╔══
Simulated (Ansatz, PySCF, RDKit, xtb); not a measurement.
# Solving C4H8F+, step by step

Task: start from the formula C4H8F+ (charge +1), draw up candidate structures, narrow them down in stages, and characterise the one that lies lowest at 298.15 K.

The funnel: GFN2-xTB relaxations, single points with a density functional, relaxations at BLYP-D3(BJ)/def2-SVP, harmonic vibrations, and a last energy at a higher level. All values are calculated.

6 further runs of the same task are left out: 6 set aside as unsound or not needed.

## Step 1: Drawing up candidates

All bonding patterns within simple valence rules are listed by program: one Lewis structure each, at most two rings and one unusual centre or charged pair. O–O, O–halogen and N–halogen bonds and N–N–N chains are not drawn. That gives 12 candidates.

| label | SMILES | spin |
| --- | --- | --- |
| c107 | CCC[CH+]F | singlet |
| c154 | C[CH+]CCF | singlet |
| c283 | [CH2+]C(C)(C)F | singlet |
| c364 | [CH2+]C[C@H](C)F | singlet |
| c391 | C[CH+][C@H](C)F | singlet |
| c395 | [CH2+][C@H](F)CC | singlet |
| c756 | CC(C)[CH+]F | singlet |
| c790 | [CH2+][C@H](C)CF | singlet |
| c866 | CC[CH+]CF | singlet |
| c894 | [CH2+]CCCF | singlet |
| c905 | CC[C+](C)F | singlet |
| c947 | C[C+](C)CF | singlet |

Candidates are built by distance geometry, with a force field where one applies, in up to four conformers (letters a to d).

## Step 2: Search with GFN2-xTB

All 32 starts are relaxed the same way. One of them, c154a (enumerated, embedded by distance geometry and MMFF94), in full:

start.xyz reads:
╚══

## EXERCISE
Retype every record without alteration.

## EXPECTED ANSWER
Simulated (Ansatz, PySCF, RDKit, xtb); not a measurement.
# Solving C4H8F+, step by step

Task: start from the formula C4H8F+ (charge +1), draw up candidate structures, narrow them down in stages, and characterise the one that lies lowest at 298.15 K.

The funnel: GFN2-xTB relaxations, single points with a density functional, relaxations at BLYP-D3(BJ)/def2-SVP, harmonic vibrations, and a last energy at a higher level. All values are calculated.

6 further runs of the same task are left out: 6 set aside as unsound or not needed.

## Step 1: Drawing up candidates

All bonding patterns within simple valence rules are listed by program: one Lewis structure each, at most two rings and one unusual centre or charged pair. O–O, O–halogen and N–halogen bonds and N–N–N chains are not drawn. That gives 12 candidates.

| label | SMILES | spin |
| --- | --- | --- |
| c107 | CCC[CH+]F | singlet |
| c154 | C[CH+]CCF | singlet |
| c283 | [CH2+]C(C)(C)F | singlet |
| c364 | [CH2+]C[C@H](C)F | singlet |
| c391 | C[CH+][C@H](C)F | singlet |
| c395 | [CH2+][C@H](F)CC | singlet |
| c756 | CC(C)[CH+]F | singlet |
| c790 | [CH2+][C@H](C)CF | singlet |
| c866 | CC[CH+]CF | singlet |
| c894 | [CH2+]CCCF | singlet |
| c905 | CC[C+](C)F | singlet |
| c947 | C[C+](C)CF | singlet |

Candidates are built by distance geometry, with a force field where one applies, in up to four conformers (letters a to d).

## Step 2: Search with GFN2-xTB

All 32 starts are relaxed the same way. One of them, c154a (enumerated, embedded by distance geometry and MMFF94), in full:

start.xyz reads:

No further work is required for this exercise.